| Exercise |
Transcribe each entry so that it matches the original exactly.

| Source material |
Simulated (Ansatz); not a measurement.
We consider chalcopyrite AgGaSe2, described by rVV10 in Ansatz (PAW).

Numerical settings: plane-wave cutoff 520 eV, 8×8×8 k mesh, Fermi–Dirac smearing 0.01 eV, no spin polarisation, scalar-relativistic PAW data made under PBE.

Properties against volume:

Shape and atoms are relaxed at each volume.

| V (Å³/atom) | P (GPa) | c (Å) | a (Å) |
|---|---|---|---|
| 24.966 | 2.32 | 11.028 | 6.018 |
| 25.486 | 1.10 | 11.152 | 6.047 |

| Exercise output |
Simulated (Ansatz); not a measurement.
We consider chalcopyrite AgGaSe2, described by rVV10 in Ansatz (PAW).

Numerical settings: plane-wave cutoff 520 eV, 8×8×8 k mesh, Fermi–Dirac smearing 0.01 eV, no spin polarisation, scalar-relativistic PAW data made under PBE.

Properties against volume:

Shape and atoms are relaxed at each volume.

| V (Å³/atom) | P (GPa) | c (Å) | a (Å) |
|---|---|---|---|
| 24.966 | 2.32 | 11.028 | 6.018 |
| 25.486 | 1.10 | 11.152 | 6.047 |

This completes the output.